WORK INSTRUCTION
Exactly as they appear, copy the lines from the start of the entries below to the line containing "Problem. Does it come back?", both ends included.

GIVEN ENTRIES
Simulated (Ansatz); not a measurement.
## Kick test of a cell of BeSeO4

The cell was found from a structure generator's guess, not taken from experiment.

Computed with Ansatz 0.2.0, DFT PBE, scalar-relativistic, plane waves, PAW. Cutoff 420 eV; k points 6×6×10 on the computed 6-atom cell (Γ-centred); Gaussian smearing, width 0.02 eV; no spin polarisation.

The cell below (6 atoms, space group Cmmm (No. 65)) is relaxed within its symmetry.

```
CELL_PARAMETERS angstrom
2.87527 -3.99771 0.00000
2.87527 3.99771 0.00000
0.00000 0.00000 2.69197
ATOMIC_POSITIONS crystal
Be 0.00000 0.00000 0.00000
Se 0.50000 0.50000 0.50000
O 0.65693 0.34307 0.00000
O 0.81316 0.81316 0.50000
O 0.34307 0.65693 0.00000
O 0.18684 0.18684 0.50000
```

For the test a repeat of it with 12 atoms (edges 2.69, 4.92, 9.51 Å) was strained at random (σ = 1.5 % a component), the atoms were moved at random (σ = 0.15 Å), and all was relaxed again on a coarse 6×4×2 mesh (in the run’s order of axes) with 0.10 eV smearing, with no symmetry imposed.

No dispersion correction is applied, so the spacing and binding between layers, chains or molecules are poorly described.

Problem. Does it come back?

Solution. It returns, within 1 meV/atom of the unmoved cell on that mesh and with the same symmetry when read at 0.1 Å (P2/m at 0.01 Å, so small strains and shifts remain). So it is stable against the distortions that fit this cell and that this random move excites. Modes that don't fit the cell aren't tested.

EXERCISE RESPONSE
Simulated (Ansatz); not a measurement.
## Kick test of a cell of BeSeO4

The cell was found from a structure generator's guess, not taken from experiment.

Computed with Ansatz 0.2.0, DFT PBE, scalar-relativistic, plane waves, PAW. Cutoff 420 eV; k points 6×6×10 on the computed 6-atom cell (Γ-centred); Gaussian smearing, width 0.02 eV; no spin polarisation.

The cell below (6 atoms, space group Cmmm (No. 65)) is relaxed within its symmetry.

```
CELL_PARAMETERS angstrom
2.87527 -3.99771 0.00000
2.87527 3.99771 0.00000
0.00000 0.00000 2.69197
ATOMIC_POSITIONS crystal
Be 0.00000 0.00000 0.00000
Se 0.50000 0.50000 0.50000
O 0.65693 0.34307 0.00000
O 0.81316 0.81316 0.50000
O 0.34307 0.65693 0.00000
O 0.18684 0.18684 0.50000
```

For the test a repeat of it with 12 atoms (edges 2.69, 4.92, 9.51 Å) was strained at random (σ = 1.5 % a component), the atoms were moved at random (σ = 0.15 Å), and all was relaxed again on a coarse 6×4×2 mesh (in the run’s order of axes) with 0.10 eV smearing, with no symmetry imposed.

No dispersion correction is applied, so the spacing and binding between layers, chains or molecules are poorly described.

Problem. Does it come back?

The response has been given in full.